WORK REQUEST:
Below this sentence is a listing; return exactly its lines from the one with "pressure (GPa) |" to the one with "2.85 | 0.8 |", both kept, and nothing more.

RECORDS PROVIDED:
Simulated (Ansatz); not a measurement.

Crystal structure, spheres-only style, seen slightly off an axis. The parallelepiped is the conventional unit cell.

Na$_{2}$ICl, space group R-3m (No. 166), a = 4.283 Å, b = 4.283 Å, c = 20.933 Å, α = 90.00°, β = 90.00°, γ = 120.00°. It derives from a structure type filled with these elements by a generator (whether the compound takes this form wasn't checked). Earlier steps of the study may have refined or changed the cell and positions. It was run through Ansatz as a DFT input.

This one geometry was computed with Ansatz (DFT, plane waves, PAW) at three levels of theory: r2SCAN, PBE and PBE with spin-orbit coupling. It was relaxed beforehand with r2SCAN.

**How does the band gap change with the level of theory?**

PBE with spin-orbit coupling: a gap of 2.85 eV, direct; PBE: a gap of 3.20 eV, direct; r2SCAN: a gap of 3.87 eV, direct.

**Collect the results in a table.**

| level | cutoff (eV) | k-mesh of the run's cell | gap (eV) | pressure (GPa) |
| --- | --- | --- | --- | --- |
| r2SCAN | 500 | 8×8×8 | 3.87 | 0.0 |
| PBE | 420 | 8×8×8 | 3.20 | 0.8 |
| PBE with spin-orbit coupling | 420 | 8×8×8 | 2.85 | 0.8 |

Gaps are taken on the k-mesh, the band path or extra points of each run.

SOLUTION:
| level | cutoff (eV) | k-mesh of the run's cell | gap (eV) | pressure (GPa) |
| --- | --- | --- | --- | --- |
| r2SCAN | 500 | 8×8×8 | 3.87 | 0.0 |
| PBE | 420 | 8×8×8 | 3.20 | 0.8 |
| PBE with spin-orbit coupling | 420 | 8×8×8 | 2.85 | 0.8 |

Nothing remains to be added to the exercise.